** Opening Source data block **
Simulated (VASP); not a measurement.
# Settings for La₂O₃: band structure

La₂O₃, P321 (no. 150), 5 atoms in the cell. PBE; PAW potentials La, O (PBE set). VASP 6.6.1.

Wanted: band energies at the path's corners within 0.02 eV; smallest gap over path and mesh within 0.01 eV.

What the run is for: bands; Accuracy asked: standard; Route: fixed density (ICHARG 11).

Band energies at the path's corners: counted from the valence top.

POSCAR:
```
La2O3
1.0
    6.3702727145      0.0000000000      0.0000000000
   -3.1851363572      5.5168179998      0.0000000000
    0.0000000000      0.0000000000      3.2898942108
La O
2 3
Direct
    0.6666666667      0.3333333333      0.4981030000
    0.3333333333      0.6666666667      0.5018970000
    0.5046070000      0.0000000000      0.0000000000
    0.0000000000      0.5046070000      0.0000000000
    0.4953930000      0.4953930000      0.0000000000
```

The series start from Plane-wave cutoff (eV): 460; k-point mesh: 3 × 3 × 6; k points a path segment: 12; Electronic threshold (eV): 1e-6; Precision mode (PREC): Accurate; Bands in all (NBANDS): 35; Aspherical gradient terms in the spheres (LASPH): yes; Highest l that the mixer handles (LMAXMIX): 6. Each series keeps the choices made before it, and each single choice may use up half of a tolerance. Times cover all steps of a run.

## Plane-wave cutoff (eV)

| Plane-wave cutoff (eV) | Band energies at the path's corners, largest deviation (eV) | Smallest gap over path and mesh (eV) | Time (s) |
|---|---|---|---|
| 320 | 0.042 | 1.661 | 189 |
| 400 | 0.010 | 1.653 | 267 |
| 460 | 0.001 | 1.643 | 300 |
** Closing Source data block **

Extract exactly the leading lines of the data, stopping at and including the line with "La₂O₃, P321 (no.".

Simulated (VASP); not a measurement.
# Settings for La₂O₃: band structure

La₂O₃, P321 (no. 150), 5 atoms in the cell. PBE; PAW potentials La, O (PBE set). VASP 6.6.1.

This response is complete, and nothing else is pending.